════

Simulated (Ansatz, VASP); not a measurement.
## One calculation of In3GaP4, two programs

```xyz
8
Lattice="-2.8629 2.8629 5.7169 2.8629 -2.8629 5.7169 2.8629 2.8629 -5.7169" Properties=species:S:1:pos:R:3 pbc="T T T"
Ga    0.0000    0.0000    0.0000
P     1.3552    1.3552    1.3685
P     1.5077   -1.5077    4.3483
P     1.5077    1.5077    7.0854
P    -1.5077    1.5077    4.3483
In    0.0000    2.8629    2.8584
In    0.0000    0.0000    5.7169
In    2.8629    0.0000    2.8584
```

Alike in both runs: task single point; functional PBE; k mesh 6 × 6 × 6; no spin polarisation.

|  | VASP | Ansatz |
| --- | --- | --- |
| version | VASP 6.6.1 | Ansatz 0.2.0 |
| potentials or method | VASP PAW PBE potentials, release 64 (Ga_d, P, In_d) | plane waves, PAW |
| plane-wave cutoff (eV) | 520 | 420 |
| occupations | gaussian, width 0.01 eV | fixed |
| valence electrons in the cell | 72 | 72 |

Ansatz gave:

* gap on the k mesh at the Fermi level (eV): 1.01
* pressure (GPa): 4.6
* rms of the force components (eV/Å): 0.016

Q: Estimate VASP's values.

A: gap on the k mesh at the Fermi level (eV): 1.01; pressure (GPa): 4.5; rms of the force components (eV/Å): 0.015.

════

• **Exercise**: Give back the lines of the data exactly as they are written, from the first line through the line containing "Ansatz 0.2.0 |".

• **Response box**:
Simulated (Ansatz, VASP); not a measurement.
## One calculation of In3GaP4, two programs

```xyz
8
Lattice="-2.8629 2.8629 5.7169 2.8629 -2.8629 5.7169 2.8629 2.8629 -5.7169" Properties=species:S:1:pos:R:3 pbc="T T T"
Ga    0.0000    0.0000    0.0000
P     1.3552    1.3552    1.3685
P     1.5077   -1.5077    4.3483
P     1.5077    1.5077    7.0854
P    -1.5077    1.5077    4.3483
In    0.0000    2.8629    2.8584
In    0.0000    0.0000    5.7169
In    2.8629    0.0000    2.8584
```

Alike in both runs: task single point; functional PBE; k mesh 6 × 6 × 6; no spin polarisation.

|  | VASP | Ansatz |
| --- | --- | --- |
| version | VASP 6.6.1 | Ansatz 0.2.0 |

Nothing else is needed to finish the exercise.